» REQUIRED ACTION:
Instruction for the data below: set down exactly the lines from the line with "0.529 | -0.0050 |" to the line with "Atom by atom", inclusive, and no others.

» DATASET CONTENT:
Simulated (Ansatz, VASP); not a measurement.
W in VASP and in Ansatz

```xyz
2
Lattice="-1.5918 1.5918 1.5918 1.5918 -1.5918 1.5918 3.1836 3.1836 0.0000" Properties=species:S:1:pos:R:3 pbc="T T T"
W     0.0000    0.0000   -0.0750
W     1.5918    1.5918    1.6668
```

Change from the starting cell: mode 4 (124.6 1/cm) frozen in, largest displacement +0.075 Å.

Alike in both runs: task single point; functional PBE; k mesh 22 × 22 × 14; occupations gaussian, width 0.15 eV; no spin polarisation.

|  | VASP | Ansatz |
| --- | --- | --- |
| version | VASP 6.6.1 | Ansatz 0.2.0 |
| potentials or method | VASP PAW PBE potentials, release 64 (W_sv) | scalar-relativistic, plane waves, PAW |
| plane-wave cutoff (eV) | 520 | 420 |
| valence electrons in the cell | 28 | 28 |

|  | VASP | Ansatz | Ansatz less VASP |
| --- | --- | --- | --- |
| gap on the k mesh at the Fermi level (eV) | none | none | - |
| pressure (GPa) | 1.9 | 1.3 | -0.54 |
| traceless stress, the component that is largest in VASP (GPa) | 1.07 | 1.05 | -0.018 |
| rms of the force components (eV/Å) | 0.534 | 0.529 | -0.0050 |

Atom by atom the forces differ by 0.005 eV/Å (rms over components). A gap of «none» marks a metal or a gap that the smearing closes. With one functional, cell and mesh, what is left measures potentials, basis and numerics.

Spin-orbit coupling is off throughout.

» RESULT:
| rms of the force components (eV/Å) | 0.534 | 0.529 | -0.0050 |

Atom by atom the forces differ by 0.005 eV/Å (rms over components). A gap of «none» marks a metal or a gap that the smearing closes. With one functional, cell and mesh, what is left measures potentials, basis and numerics.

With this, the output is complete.